[[ INFORMATION SHOWN open ]]

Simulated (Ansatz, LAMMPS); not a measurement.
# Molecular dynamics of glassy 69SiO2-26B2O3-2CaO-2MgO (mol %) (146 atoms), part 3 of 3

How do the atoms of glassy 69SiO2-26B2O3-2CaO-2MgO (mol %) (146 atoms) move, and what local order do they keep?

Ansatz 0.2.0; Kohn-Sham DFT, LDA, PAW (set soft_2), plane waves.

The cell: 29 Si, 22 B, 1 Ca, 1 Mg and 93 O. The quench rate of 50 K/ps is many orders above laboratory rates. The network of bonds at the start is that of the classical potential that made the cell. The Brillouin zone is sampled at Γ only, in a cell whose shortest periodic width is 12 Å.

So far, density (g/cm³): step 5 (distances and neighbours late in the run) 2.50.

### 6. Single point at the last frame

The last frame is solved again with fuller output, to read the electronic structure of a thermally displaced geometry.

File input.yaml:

[[ INFORMATION SHOWN closed ]]

EXERCISE:
Begin at the first line of the records above and quote every line verbatim through the one that contains "Ansatz 0.2.0; Kohn-Sham".

WRITTEN SOLUTION:
Simulated (Ansatz, LAMMPS); not a measurement.
# Molecular dynamics of glassy 69SiO2-26B2O3-2CaO-2MgO (mol %) (146 atoms), part 3 of 3

How do the atoms of glassy 69SiO2-26B2O3-2CaO-2MgO (mol %) (146 atoms) move, and what local order do they keep?

Ansatz 0.2.0; Kohn-Sham DFT, LDA, PAW (set soft_2), plane waves.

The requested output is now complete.